## BRIEF
Return the records exactly, from the first line through the "The run converged." line.

+++

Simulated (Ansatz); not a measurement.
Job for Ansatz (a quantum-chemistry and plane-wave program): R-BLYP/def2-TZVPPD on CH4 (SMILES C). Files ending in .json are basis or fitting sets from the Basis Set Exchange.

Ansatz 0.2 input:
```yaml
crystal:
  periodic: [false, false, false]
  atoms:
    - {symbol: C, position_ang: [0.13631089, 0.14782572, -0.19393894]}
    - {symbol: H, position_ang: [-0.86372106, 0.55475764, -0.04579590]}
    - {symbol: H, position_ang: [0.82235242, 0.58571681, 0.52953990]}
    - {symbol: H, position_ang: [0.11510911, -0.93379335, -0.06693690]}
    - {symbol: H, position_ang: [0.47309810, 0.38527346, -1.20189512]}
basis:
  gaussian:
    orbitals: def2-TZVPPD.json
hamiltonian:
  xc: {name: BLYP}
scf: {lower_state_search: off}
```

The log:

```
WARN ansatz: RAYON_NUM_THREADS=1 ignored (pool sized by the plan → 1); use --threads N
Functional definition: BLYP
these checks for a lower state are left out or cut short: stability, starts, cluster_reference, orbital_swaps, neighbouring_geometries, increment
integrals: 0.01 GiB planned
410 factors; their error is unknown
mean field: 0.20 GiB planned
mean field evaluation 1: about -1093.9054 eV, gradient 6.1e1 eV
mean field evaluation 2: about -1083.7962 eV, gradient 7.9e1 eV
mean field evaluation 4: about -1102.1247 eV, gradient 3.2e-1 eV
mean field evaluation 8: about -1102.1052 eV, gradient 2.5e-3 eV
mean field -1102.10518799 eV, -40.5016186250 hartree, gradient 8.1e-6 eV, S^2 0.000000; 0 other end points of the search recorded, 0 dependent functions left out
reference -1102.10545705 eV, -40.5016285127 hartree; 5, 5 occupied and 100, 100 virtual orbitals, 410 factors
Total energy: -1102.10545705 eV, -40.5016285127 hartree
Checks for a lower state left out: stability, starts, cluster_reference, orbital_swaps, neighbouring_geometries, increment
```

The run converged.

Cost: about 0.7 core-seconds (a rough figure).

+++

## REPLY
Simulated (Ansatz); not a measurement.
Job for Ansatz (a quantum-chemistry and plane-wave program): R-BLYP/def2-TZVPPD on CH4 (SMILES C). Files ending in .json are basis or fitting sets from the Basis Set Exchange.

Ansatz 0.2 input:
```yaml
crystal:
  periodic: [false, false, false]
  atoms:
    - {symbol: C, position_ang: [0.13631089, 0.14782572, -0.19393894]}
    - {symbol: H, position_ang: [-0.86372106, 0.55475764, -0.04579590]}
    - {symbol: H, position_ang: [0.82235242, 0.58571681, 0.52953990]}
    - {symbol: H, position_ang: [0.11510911, -0.93379335, -0.06693690]}
    - {symbol: H, position_ang: [0.47309810, 0.38527346, -1.20189512]}
basis:
  gaussian:
    orbitals: def2-TZVPPD.json
hamiltonian:
  xc: {name: BLYP}
scf: {lower_state_search: off}
```

The log:

```
WARN ansatz: RAYON_NUM_THREADS=1 ignored (pool sized by the plan → 1); use --threads N
Functional definition: BLYP
these checks for a lower state are left out or cut short: stability, starts, cluster_reference, orbital_swaps, neighbouring_geometries, increment
integrals: 0.01 GiB planned
410 factors; their error is unknown
mean field: 0.20 GiB planned
mean field evaluation 1: about -1093.9054 eV, gradient 6.1e1 eV
mean field evaluation 2: about -1083.7962 eV, gradient 7.9e1 eV
mean field evaluation 4: about -1102.1247 eV, gradient 3.2e-1 eV
mean field evaluation 8: about -1102.1052 eV, gradient 2.5e-3 eV
mean field -1102.10518799 eV, -40.5016186250 hartree, gradient 8.1e-6 eV, S^2 0.000000; 0 other end points of the search recorded, 0 dependent functions left out
reference -1102.10545705 eV, -40.5016285127 hartree; 5, 5 occupied and 100, 100 virtual orbitals, 410 factors
Total energy: -1102.10545705 eV, -40.5016285127 hartree
Checks for a lower state left out: stability, starts, cluster_reference, orbital_swaps, neighbouring_geometries, increment
```

The run converged.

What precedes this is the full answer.